Input data:
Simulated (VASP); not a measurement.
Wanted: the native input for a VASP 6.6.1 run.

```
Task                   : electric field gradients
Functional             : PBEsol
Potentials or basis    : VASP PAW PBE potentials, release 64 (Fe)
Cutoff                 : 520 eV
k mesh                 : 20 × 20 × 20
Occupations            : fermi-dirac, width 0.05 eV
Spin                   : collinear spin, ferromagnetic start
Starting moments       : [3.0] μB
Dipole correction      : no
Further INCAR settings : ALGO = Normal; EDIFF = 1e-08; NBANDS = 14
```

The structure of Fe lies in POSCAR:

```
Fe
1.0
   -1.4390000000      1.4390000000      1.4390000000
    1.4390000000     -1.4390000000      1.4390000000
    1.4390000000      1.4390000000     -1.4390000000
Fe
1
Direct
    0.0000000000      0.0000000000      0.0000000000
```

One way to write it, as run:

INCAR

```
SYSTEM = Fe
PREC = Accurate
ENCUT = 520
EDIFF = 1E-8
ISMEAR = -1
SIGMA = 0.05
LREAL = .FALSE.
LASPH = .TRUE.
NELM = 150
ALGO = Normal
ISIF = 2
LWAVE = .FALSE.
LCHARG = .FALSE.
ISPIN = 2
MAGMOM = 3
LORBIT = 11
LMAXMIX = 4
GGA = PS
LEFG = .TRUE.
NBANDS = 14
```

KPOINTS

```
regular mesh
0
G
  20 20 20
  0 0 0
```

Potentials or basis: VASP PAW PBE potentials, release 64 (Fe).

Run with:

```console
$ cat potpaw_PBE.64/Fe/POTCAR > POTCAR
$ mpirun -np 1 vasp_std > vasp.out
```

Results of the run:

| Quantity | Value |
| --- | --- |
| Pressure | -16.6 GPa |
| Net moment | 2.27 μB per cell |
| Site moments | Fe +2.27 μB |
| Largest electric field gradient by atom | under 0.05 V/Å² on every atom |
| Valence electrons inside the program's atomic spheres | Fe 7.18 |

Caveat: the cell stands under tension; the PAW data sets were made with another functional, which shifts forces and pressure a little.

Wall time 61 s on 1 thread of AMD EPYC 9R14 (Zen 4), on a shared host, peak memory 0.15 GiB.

Brief:
Copy back the listing above exactly, but only from the line with "-16.6 GPa |" through the line with "Caveat: the cell", both ends included.

Expected answer:
| Pressure | -16.6 GPa |
| Net moment | 2.27 μB per cell |
| Site moments | Fe +2.27 μB |
| Largest electric field gradient by atom | under 0.05 V/Å² on every atom |
| Valence electrons inside the program's atomic spheres | Fe 7.18 |

Caveat: the cell stands under tension; the PAW data sets were made with another functional, which shifts forces and pressure a little.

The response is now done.